┄┄┄┄┄┄
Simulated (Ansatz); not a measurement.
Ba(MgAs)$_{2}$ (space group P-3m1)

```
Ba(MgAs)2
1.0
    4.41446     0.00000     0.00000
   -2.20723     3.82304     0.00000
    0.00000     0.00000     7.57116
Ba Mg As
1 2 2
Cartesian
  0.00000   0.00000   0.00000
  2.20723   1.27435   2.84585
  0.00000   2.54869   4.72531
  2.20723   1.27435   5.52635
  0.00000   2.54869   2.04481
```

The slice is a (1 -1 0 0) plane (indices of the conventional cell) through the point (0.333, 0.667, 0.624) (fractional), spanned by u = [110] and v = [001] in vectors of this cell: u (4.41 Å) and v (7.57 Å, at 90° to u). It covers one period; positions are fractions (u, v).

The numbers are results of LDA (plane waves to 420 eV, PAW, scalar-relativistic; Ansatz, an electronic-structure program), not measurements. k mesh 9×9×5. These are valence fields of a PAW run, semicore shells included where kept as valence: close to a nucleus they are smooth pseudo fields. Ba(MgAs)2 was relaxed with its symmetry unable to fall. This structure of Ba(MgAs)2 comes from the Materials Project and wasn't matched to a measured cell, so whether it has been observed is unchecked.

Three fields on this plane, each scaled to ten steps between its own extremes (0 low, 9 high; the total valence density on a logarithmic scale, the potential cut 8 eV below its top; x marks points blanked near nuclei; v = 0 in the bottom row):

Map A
┄┄┄┄┄┄

Action item: In full and without alteration, output the listing.

Worked solution:
Simulated (Ansatz); not a measurement.
Ba(MgAs)$_{2}$ (space group P-3m1)

```
Ba(MgAs)2
1.0
    4.41446     0.00000     0.00000
   -2.20723     3.82304     0.00000
    0.00000     0.00000     7.57116
Ba Mg As
1 2 2
Cartesian
  0.00000   0.00000   0.00000
  2.20723   1.27435   2.84585
  0.00000   2.54869   4.72531
  2.20723   1.27435   5.52635
  0.00000   2.54869   2.04481
```

The slice is a (1 -1 0 0) plane (indices of the conventional cell) through the point (0.333, 0.667, 0.624) (fractional), spanned by u = [110] and v = [001] in vectors of this cell: u (4.41 Å) and v (7.57 Å, at 90° to u). It covers one period; positions are fractions (u, v).

The numbers are results of LDA (plane waves to 420 eV, PAW, scalar-relativistic; Ansatz, an electronic-structure program), not measurements. k mesh 9×9×5. These are valence fields of a PAW run, semicore shells included where kept as valence: close to a nucleus they are smooth pseudo fields. Ba(MgAs)2 was relaxed with its symmetry unable to fall. This structure of Ba(MgAs)2 comes from the Materials Project and wasn't matched to a measured cell, so whether it has been observed is unchecked.

Three fields on this plane, each scaled to ten steps between its own extremes (0 low, 9 high; the total valence density on a logarithmic scale, the potential cut 8 eV below its top; x marks points blanked near nuclei; v = 0 in the bottom row):

Map A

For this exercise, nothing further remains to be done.